------

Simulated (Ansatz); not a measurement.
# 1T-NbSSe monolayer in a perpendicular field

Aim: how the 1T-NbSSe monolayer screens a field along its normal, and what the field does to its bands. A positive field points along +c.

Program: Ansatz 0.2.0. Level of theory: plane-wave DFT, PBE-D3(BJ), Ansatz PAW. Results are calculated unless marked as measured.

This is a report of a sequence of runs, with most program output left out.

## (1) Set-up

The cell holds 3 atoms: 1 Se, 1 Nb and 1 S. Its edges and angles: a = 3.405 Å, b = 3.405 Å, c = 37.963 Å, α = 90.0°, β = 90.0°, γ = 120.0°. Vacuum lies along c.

------

# ACTION ITEM
All entries above are to be reproduced exactly.

# TASK SOLUTION
Simulated (Ansatz); not a measurement.
# 1T-NbSSe monolayer in a perpendicular field

Aim: how the 1T-NbSSe monolayer screens a field along its normal, and what the field does to its bands. A positive field points along +c.

Program: Ansatz 0.2.0. Level of theory: plane-wave DFT, PBE-D3(BJ), Ansatz PAW. Results are calculated unless marked as measured.

This is a report of a sequence of runs, with most program output left out.

## (1) Set-up

The cell holds 3 atoms: 1 Se, 1 Nb and 1 S. Its edges and angles: a = 3.405 Å, b = 3.405 Å, c = 37.963 Å, α = 90.0°, β = 90.0°, γ = 120.0°. Vacuum lies along c.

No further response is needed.